» **Required action**
Output nothing but the lines from the first line of the entries to the line with "- k-points at the start of the run: 8", inclusive, exactly as they read.

Segment Open

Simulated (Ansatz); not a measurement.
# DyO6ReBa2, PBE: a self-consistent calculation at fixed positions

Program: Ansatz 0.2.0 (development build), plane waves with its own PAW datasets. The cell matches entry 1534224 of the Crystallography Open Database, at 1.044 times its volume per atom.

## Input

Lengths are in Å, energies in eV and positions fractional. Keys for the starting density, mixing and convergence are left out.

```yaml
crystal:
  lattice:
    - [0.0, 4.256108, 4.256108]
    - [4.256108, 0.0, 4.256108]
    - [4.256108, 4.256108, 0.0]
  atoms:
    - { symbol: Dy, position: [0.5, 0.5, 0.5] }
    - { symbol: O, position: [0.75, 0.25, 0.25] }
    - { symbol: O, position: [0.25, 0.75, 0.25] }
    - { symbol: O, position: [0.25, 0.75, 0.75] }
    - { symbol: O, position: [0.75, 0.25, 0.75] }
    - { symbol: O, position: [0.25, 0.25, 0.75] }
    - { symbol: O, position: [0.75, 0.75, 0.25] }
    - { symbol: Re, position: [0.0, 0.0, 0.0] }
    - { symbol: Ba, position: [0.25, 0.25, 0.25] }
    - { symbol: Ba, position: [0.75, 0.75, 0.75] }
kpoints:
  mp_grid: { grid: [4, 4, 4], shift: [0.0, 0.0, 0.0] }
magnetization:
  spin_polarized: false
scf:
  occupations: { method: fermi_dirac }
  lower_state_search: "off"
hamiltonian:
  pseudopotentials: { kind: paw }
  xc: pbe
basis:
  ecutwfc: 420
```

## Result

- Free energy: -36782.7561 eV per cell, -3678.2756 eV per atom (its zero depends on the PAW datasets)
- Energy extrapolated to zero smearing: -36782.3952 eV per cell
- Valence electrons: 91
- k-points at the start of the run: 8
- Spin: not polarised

Segment Closed

» **Task solution**
Simulated (Ansatz); not a measurement.
# DyO6ReBa2, PBE: a self-consistent calculation at fixed positions

Program: Ansatz 0.2.0 (development build), plane waves with its own PAW datasets. The cell matches entry 1534224 of the Crystallography Open Database, at 1.044 times its volume per atom.

## Input

Lengths are in Å, energies in eV and positions fractional. Keys for the starting density, mixing and convergence are left out.

```yaml
crystal:
  lattice:
    - [0.0, 4.256108, 4.256108]
    - [4.256108, 0.0, 4.256108]
    - [4.256108, 4.256108, 0.0]
  atoms:
    - { symbol: Dy, position: [0.5, 0.5, 0.5] }
    - { symbol: O, position: [0.75, 0.25, 0.25] }
    - { symbol: O, position: [0.25, 0.75, 0.25] }
    - { symbol: O, position: [0.25, 0.75, 0.75] }
    - { symbol: O, position: [0.75, 0.25, 0.75] }
    - { symbol: O, position: [0.25, 0.25, 0.75] }
    - { symbol: O, position: [0.75, 0.75, 0.25] }
    - { symbol: Re, position: [0.0, 0.0, 0.0] }
    - { symbol: Ba, position: [0.25, 0.25, 0.25] }
    - { symbol: Ba, position: [0.75, 0.75, 0.75] }
kpoints:
  mp_grid: { grid: [4, 4, 4], shift: [0.0, 0.0, 0.0] }
magnetization:
  spin_polarized: false
scf:
  occupations: { method: fermi_dirac }
  lower_state_search: "off"
hamiltonian:
  pseudopotentials: { kind: paw }
  xc: pbe
basis:
  ecutwfc: 420
```

## Result

- Free energy: -36782.7561 eV per cell, -3678.2756 eV per atom (its zero depends on the PAW datasets)
- Energy extrapolated to zero smearing: -36782.3952 eV per cell
- Valence electrons: 91
- k-points at the start of the run: 8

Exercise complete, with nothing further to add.